▸ **Supplied data**
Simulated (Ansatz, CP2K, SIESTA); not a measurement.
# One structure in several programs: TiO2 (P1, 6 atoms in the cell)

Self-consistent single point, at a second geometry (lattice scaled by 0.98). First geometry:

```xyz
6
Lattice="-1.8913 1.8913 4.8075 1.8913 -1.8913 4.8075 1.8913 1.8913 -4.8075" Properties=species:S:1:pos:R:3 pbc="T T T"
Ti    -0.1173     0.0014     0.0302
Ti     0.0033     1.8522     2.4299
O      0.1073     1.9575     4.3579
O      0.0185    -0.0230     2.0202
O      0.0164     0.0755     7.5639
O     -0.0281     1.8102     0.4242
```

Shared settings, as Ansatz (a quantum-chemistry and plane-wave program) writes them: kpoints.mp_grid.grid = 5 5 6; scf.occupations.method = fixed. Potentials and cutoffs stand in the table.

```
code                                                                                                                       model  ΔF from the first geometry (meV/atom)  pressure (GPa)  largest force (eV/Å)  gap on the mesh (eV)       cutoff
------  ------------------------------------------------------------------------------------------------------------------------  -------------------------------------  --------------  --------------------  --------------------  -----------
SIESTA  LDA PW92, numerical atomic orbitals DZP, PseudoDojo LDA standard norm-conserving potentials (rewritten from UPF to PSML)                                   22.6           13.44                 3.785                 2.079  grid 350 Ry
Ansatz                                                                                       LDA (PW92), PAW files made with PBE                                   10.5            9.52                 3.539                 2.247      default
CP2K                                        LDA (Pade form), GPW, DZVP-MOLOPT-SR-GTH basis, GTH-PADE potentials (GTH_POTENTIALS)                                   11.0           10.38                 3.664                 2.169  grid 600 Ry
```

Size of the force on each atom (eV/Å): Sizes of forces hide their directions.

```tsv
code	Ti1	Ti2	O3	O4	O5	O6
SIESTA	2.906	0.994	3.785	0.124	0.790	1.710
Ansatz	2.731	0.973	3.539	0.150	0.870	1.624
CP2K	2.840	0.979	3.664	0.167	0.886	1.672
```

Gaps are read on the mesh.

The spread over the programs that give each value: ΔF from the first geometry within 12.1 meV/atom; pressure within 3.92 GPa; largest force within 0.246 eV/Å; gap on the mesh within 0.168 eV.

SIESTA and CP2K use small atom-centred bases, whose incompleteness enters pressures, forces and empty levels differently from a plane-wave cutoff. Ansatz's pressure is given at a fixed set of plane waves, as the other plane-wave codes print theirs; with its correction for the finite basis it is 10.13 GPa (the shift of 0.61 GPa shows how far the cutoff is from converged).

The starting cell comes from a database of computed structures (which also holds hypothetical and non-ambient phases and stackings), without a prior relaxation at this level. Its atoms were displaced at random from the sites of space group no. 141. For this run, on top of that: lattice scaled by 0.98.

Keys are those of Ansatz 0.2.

▸ **Assigned task**
Produce a word-for-word copy of everything above from the line holding "The spread over" down to the line holding "The starting cell", with both of those lines kept.

▸ **Exercise answer**
The spread over the programs that give each value: ΔF from the first geometry within 12.1 meV/atom; pressure within 3.92 GPa; largest force within 0.246 eV/Å; gap on the mesh within 0.168 eV.

SIESTA and CP2K use small atom-centred bases, whose incompleteness enters pressures, forces and empty levels differently from a plane-wave cutoff. Ansatz's pressure is given at a fixed set of plane waves, as the other plane-wave codes print theirs; with its correction for the finite basis it is 10.13 GPa (the shift of 0.61 GPa shows how far the cutoff is from converged).

The starting cell comes from a database of computed structures (which also holds hypothetical and non-ambient phases and stackings), without a prior relaxation at this level. Its atoms were displaced at random from the sites of space group no. 141. For this run, on top of that: lattice scaled by 0.98.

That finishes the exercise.